*** Extracted information Section Begins ***

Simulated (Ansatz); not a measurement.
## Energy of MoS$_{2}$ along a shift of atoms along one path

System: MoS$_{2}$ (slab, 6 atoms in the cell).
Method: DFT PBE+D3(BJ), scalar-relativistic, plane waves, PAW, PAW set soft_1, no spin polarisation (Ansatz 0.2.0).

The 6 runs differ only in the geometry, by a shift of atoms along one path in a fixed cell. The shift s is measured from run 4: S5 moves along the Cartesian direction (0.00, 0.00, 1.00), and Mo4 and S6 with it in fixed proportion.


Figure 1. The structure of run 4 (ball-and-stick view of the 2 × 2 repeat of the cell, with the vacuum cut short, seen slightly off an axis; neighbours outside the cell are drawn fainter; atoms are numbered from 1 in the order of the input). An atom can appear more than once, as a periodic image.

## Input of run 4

*** Extracted information Section Ends ***

**Task item**
Above are some lines. Repeat exactly, and only, those from the line that has "The 6 runs differ" through the line that has "Figure 1. The".

**Response box**
The 6 runs differ only in the geometry, by a shift of atoms along one path in a fixed cell. The shift s is measured from run 4: S5 moves along the Cartesian direction (0.00, 0.00, 1.00), and Mo4 and S6 with it in fixed proportion.


Figure 1. The structure of run 4 (ball-and-stick view of the 2 × 2 repeat of the cell, with the vacuum cut short, seen slightly off an axis; neighbours outside the cell are drawn fainter; atoms are numbered from 1 in the order of the input). An atom can appear more than once, as a periodic image.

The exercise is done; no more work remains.